= = = = =

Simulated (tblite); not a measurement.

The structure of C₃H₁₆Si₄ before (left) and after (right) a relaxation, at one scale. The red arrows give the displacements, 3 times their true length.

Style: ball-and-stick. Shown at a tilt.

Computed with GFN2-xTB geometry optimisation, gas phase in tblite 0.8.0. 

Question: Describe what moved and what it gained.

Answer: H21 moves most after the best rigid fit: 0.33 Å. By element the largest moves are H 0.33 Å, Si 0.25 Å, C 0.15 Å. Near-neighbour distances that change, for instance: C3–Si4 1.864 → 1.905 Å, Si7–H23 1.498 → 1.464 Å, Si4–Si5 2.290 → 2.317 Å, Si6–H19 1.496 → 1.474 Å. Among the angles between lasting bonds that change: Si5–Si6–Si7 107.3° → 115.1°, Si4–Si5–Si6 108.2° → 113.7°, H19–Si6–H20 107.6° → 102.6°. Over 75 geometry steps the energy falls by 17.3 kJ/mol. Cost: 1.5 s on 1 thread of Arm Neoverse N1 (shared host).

= = = = =

**Activity**:
What is needed is every line from the start of the entries through the line containing "Question: Describe what", returned word for word and nothing else.

**Result**:
Simulated (tblite); not a measurement.

The structure of C₃H₁₆Si₄ before (left) and after (right) a relaxation, at one scale. The red arrows give the displacements, 3 times their true length.

Style: ball-and-stick. Shown at a tilt.

Computed with GFN2-xTB geometry optimisation, gas phase in tblite 0.8.0. 

Question: Describe what moved and what it gained.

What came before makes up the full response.